----- Record excerpts
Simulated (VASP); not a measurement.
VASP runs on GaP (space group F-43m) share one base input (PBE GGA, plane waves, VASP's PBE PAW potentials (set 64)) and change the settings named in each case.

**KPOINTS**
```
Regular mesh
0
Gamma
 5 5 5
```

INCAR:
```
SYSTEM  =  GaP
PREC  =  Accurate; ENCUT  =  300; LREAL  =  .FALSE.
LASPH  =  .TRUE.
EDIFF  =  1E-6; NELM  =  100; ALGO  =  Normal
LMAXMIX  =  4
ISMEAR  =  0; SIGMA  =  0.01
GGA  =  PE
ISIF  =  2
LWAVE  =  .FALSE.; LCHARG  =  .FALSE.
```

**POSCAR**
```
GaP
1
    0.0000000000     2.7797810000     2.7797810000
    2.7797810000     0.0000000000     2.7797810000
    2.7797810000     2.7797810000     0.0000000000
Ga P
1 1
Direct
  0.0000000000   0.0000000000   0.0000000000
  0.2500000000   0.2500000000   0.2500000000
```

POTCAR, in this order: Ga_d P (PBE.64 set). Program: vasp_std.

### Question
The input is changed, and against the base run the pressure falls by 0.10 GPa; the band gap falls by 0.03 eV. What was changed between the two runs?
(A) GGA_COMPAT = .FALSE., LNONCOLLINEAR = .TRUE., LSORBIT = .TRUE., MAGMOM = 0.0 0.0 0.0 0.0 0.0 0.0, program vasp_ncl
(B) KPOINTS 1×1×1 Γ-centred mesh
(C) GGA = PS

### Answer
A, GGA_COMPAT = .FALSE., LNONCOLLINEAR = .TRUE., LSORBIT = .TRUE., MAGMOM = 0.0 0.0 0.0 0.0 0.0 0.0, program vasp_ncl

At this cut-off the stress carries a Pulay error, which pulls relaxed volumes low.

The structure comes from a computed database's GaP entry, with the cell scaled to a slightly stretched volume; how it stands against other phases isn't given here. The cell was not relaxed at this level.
----------

_Activity_:
Retype exactly the lines from the first line of the records above through the line containing "At this cut-off", both included, and nothing else.

_Worked solution_:
Simulated (VASP); not a measurement.
VASP runs on GaP (space group F-43m) share one base input (PBE GGA, plane waves, VASP's PBE PAW potentials (set 64)) and change the settings named in each case.

**KPOINTS**
```
Regular mesh
0
Gamma
 5 5 5
```

INCAR:
```
SYSTEM  =  GaP
PREC  =  Accurate; ENCUT  =  300; LREAL  =  .FALSE.
LASPH  =  .TRUE.
EDIFF  =  1E-6; NELM  =  100; ALGO  =  Normal
LMAXMIX  =  4
ISMEAR  =  0; SIGMA  =  0.01
GGA  =  PE
ISIF  =  2
LWAVE  =  .FALSE.; LCHARG  =  .FALSE.
```

**POSCAR**
```
GaP
1
    0.0000000000     2.7797810000     2.7797810000
    2.7797810000     0.0000000000     2.7797810000
    2.7797810000     2.7797810000     0.0000000000
Ga P
1 1
Direct
  0.0000000000   0.0000000000   0.0000000000
  0.2500000000   0.2500000000   0.2500000000
```

POTCAR, in this order: Ga_d P (PBE.64 set). Program: vasp_std.

### Question
The input is changed, and against the base run the pressure falls by 0.10 GPa; the band gap falls by 0.03 eV. What was changed between the two runs?
(A) GGA_COMPAT = .FALSE., LNONCOLLINEAR = .TRUE., LSORBIT = .TRUE., MAGMOM = 0.0 0.0 0.0 0.0 0.0 0.0, program vasp_ncl
(B) KPOINTS 1×1×1 Γ-centred mesh
(C) GGA = PS

### Answer
A, GGA_COMPAT = .FALSE., LNONCOLLINEAR = .TRUE., LSORBIT = .TRUE., MAGMOM = 0.0 0.0 0.0 0.0 0.0 0.0, program vasp_ncl

At this cut-off the stress carries a Pulay error, which pulls relaxed volumes low.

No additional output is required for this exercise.